● Work order:
Restate the listing below with no word altered.

|---|
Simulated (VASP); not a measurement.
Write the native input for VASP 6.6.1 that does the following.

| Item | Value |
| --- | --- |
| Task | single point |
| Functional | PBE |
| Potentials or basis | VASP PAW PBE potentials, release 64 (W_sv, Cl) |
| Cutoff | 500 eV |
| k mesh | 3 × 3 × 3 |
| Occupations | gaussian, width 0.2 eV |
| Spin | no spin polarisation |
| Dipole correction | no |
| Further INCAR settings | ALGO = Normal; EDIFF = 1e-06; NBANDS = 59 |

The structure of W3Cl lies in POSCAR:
|---|

● Exercise result:
Simulated (VASP); not a measurement.
Write the native input for VASP 6.6.1 that does the following.

| Item | Value |
| --- | --- |
| Task | single point |
| Functional | PBE |
| Potentials or basis | VASP PAW PBE potentials, release 64 (W_sv, Cl) |
| Cutoff | 500 eV |
| k mesh | 3 × 3 × 3 |
| Occupations | gaussian, width 0.2 eV |
| Spin | no spin polarisation |
| Dipole correction | no |
| Further INCAR settings | ALGO = Normal; EDIFF = 1e-06; NBANDS = 59 |

The structure of W3Cl lies in POSCAR:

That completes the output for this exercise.